# Work task:
Every entry in the following data should be output exactly.

# Data under study:
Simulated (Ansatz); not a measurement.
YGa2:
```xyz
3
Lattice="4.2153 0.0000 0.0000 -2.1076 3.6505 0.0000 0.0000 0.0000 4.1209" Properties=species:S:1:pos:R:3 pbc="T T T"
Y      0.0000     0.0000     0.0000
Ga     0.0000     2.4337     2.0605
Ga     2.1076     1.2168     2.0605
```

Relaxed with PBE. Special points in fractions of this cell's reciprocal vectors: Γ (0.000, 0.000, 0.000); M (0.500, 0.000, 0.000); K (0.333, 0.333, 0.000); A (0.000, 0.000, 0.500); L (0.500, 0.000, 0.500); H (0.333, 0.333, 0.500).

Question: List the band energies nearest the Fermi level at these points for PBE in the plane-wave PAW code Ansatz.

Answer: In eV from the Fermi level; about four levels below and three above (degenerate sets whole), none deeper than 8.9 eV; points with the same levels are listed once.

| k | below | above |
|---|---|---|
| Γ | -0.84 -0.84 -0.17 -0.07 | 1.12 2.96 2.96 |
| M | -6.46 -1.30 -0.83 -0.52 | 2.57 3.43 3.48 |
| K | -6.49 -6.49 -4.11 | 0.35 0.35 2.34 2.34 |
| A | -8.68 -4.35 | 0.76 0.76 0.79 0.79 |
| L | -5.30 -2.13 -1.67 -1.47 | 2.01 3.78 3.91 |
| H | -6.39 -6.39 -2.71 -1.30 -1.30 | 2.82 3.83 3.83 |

# Written response:
Simulated (Ansatz); not a measurement.
YGa2:
```xyz
3
Lattice="4.2153 0.0000 0.0000 -2.1076 3.6505 0.0000 0.0000 0.0000 4.1209" Properties=species:S:1:pos:R:3 pbc="T T T"
Y      0.0000     0.0000     0.0000
Ga     0.0000     2.4337     2.0605
Ga     2.1076     1.2168     2.0605
```

Relaxed with PBE. Special points in fractions of this cell's reciprocal vectors: Γ (0.000, 0.000, 0.000); M (0.500, 0.000, 0.000); K (0.333, 0.333, 0.000); A (0.000, 0.000, 0.500); L (0.500, 0.000, 0.500); H (0.333, 0.333, 0.500).

Question: List the band energies nearest the Fermi level at these points for PBE in the plane-wave PAW code Ansatz.

Answer: In eV from the Fermi level; about four levels below and three above (degenerate sets whole), none deeper than 8.9 eV; points with the same levels are listed once.

| k | below | above |
|---|---|---|
| Γ | -0.84 -0.84 -0.17 -0.07 | 1.12 2.96 2.96 |
| M | -6.46 -1.30 -0.83 -0.52 | 2.57 3.43 3.48 |
| K | -6.49 -6.49 -4.11 | 0.35 0.35 2.34 2.34 |
| A | -8.68 -4.35 | 0.76 0.76 0.79 0.79 |
| L | -5.30 -2.13 -1.67 -1.47 | 2.01 3.78 3.91 |
| H | -6.39 -6.39 -2.71 -1.30 -1.30 | 2.82 3.83 3.83 |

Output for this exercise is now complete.